» **REQUIRED ACTION**: Please restate, word for word, the lines below that begin at the one with "Solution. X = Nd, Z" and end at the one with "A structure relaxed". Leave out all other lines.

=======

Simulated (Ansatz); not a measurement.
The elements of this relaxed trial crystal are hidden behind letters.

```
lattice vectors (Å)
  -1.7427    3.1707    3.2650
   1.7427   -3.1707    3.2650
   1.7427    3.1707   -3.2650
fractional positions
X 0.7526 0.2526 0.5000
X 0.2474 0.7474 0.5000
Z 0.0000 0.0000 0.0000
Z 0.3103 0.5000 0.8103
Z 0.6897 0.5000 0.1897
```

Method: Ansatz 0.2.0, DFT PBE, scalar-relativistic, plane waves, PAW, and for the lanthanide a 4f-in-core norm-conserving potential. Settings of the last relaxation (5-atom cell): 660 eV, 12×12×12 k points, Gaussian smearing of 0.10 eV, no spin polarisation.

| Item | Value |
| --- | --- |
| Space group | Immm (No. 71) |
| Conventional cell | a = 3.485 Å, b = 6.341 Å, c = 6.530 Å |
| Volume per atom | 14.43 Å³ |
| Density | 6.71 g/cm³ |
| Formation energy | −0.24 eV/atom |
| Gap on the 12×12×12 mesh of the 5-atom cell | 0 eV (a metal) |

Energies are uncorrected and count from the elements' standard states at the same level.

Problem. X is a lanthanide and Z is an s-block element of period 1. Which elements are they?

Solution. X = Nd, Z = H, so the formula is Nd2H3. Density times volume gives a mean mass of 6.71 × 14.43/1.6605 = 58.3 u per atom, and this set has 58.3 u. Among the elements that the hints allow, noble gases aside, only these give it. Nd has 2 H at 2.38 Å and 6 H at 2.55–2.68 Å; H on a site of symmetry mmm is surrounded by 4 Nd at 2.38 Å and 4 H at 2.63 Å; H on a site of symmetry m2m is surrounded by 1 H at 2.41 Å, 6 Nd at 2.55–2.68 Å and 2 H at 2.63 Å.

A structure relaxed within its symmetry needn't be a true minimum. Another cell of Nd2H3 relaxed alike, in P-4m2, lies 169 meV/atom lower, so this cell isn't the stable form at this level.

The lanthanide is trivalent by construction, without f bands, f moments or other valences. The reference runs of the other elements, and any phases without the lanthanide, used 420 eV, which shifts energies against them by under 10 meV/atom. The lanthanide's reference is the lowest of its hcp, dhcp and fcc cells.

=======

» **TASK SOLUTION**:
Solution. X = Nd, Z = H, so the formula is Nd2H3. Density times volume gives a mean mass of 6.71 × 14.43/1.6605 = 58.3 u per atom, and this set has 58.3 u. Among the elements that the hints allow, noble gases aside, only these give it. Nd has 2 H at 2.38 Å and 6 H at 2.55–2.68 Å; H on a site of symmetry mmm is surrounded by 4 Nd at 2.38 Å and 4 H at 2.63 Å; H on a site of symmetry m2m is surrounded by 1 H at 2.41 Å, 6 Nd at 2.55–2.68 Å and 2 H at 2.63 Å.

A structure relaxed within its symmetry needn't be a true minimum. Another cell of Nd2H3 relaxed alike, in P-4m2, lies 169 meV/atom lower, so this cell isn't the stable form at this level.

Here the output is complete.